- _Study material_
=== Begin Enclosure ===
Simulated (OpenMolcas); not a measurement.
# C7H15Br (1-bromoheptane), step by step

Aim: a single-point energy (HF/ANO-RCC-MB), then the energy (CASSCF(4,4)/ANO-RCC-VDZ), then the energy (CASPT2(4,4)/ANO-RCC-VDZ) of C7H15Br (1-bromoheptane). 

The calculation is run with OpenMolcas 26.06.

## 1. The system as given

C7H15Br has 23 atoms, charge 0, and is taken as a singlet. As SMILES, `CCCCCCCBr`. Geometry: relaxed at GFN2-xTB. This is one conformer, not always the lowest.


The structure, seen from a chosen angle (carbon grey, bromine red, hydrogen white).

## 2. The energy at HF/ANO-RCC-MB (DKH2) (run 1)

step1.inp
=== End Enclosure ===

All the lines above must appear again in the answer, word for word.

Simulated (OpenMolcas); not a measurement.
# C7H15Br (1-bromoheptane), step by step

Aim: a single-point energy (HF/ANO-RCC-MB), then the energy (CASSCF(4,4)/ANO-RCC-VDZ), then the energy (CASPT2(4,4)/ANO-RCC-VDZ) of C7H15Br (1-bromoheptane). 

The calculation is run with OpenMolcas 26.06.

## 1. The system as given

C7H15Br has 23 atoms, charge 0, and is taken as a singlet. As SMILES, `CCCCCCCBr`. Geometry: relaxed at GFN2-xTB. This is one conformer, not always the lowest.


The structure, seen from a chosen angle (carbon grey, bromine red, hydrogen white).

## 2. The energy at HF/ANO-RCC-MB (DKH2) (run 1)

step1.inp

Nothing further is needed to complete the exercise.